^^^^

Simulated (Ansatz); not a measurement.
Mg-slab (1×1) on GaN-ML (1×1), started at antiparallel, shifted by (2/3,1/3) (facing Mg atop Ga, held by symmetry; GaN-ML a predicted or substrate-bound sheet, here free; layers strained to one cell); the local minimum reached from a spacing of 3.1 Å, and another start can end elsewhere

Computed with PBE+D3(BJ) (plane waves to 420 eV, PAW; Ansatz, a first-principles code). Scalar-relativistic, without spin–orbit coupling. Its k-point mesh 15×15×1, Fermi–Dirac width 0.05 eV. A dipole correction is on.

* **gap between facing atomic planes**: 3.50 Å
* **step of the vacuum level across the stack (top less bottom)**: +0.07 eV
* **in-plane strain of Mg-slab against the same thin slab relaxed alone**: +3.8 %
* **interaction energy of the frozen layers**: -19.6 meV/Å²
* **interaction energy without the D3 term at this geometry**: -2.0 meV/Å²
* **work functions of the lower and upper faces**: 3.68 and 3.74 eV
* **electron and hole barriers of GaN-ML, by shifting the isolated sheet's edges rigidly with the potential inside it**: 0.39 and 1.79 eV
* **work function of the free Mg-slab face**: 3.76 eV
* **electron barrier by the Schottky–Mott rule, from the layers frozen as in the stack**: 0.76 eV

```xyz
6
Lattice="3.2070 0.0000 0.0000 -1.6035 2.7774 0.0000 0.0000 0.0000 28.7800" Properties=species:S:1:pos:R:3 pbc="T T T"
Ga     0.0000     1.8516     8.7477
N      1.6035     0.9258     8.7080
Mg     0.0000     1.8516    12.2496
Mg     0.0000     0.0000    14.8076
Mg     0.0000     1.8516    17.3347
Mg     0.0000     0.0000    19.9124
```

^^^^

ACTION ITEM: Begin at the line that has "Computed with PBE+D3(BJ)" in the entries above; stop after the line that has "geometry**: -2.0 meV/Å²". Transcribe exactly those lines and no others.

EXPECTED ANSWER:
Computed with PBE+D3(BJ) (plane waves to 420 eV, PAW; Ansatz, a first-principles code). Scalar-relativistic, without spin–orbit coupling. Its k-point mesh 15×15×1, Fermi–Dirac width 0.05 eV. A dipole correction is on.

* **gap between facing atomic planes**: 3.50 Å
* **step of the vacuum level across the stack (top less bottom)**: +0.07 eV
* **in-plane strain of Mg-slab against the same thin slab relaxed alone**: +3.8 %
* **interaction energy of the frozen layers**: -19.6 meV/Å²
* **interaction energy without the D3 term at this geometry**: -2.0 meV/Å²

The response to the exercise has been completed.